Exercise –
Output, exactly and in full, the entries that appear below.

═════ Entries shown ═════

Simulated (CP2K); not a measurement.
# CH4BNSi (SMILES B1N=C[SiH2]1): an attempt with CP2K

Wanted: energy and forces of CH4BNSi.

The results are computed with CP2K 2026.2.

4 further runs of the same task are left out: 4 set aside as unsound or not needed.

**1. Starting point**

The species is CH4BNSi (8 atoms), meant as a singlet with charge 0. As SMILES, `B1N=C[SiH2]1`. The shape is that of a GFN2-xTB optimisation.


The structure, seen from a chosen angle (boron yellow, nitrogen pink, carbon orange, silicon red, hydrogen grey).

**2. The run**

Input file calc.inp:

═════

Solution –
Simulated (CP2K); not a measurement.
# CH4BNSi (SMILES B1N=C[SiH2]1): an attempt with CP2K

Wanted: energy and forces of CH4BNSi.

The results are computed with CP2K 2026.2.

4 further runs of the same task are left out: 4 set aside as unsound or not needed.

**1. Starting point**

The species is CH4BNSi (8 atoms), meant as a singlet with charge 0. As SMILES, `B1N=C[SiH2]1`. The shape is that of a GFN2-xTB optimisation.


The structure, seen from a chosen angle (boron yellow, nitrogen pink, carbon orange, silicon red, hydrogen grey).

**2. The run**

Input file calc.inp:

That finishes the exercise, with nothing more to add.